● Work request:
The listing below is to be reproduced in full, exactly as given.

● The data:
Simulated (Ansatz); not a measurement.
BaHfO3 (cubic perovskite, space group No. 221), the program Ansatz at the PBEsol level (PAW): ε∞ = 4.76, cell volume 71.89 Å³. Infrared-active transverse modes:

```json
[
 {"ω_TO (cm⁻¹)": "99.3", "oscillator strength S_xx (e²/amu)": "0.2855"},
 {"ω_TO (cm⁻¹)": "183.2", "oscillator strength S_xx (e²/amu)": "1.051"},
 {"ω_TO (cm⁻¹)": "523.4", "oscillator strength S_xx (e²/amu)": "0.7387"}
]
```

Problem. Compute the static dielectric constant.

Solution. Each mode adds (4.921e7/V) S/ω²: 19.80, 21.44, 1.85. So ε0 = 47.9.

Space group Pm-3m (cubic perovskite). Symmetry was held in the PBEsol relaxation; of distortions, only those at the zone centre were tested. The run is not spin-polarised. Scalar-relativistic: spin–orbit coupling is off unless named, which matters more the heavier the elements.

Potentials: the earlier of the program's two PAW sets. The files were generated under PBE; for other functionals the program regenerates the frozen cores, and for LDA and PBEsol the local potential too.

● Solution:
Simulated (Ansatz); not a measurement.
BaHfO3 (cubic perovskite, space group No. 221), the program Ansatz at the PBEsol level (PAW): ε∞ = 4.76, cell volume 71.89 Å³. Infrared-active transverse modes:

```json
[
 {"ω_TO (cm⁻¹)": "99.3", "oscillator strength S_xx (e²/amu)": "0.2855"},
 {"ω_TO (cm⁻¹)": "183.2", "oscillator strength S_xx (e²/amu)": "1.051"},
 {"ω_TO (cm⁻¹)": "523.4", "oscillator strength S_xx (e²/amu)": "0.7387"}
]
```

Problem. Compute the static dielectric constant.

Solution. Each mode adds (4.921e7/V) S/ω²: 19.80, 21.44, 1.85. So ε0 = 47.9.

Space group Pm-3m (cubic perovskite). Symmetry was held in the PBEsol relaxation; of distortions, only those at the zone centre were tested. The run is not spin-polarised. Scalar-relativistic: spin–orbit coupling is off unless named, which matters more the heavier the elements.

Potentials: the earlier of the program's two PAW sets. The files were generated under PBE; for other functionals the program regenerates the frozen cores, and for LDA and PBEsol the local potential too.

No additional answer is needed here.